====

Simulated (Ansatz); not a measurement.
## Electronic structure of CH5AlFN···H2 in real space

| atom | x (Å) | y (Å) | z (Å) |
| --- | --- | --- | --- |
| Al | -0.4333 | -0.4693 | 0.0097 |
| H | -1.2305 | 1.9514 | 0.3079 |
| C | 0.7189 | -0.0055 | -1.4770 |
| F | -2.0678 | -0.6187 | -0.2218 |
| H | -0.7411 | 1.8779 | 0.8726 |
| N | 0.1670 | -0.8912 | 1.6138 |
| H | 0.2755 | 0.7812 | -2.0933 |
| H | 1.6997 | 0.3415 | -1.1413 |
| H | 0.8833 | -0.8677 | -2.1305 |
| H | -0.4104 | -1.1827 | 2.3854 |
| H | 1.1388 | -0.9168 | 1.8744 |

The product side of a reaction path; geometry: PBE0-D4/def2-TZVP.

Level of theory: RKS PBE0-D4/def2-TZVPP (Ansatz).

====

What is needed is every line from the start of the entries through the line containing "The product side", returned word for word and nothing else.

Simulated (Ansatz); not a measurement.
## Electronic structure of CH5AlFN···H2 in real space

| atom | x (Å) | y (Å) | z (Å) |
| --- | --- | --- | --- |
| Al | -0.4333 | -0.4693 | 0.0097 |
| H | -1.2305 | 1.9514 | 0.3079 |
| C | 0.7189 | -0.0055 | -1.4770 |
| F | -2.0678 | -0.6187 | -0.2218 |
| H | -0.7411 | 1.8779 | 0.8726 |
| N | 0.1670 | -0.8912 | 1.6138 |
| H | 0.2755 | 0.7812 | -2.0933 |
| H | 1.6997 | 0.3415 | -1.1413 |
| H | 0.8833 | -0.8677 | -2.1305 |
| H | -0.4104 | -1.1827 | 2.3854 |
| H | 1.1388 | -0.9168 | 1.8744 |

The product side of a reaction path; geometry: PBE0-D4/def2-TZVP.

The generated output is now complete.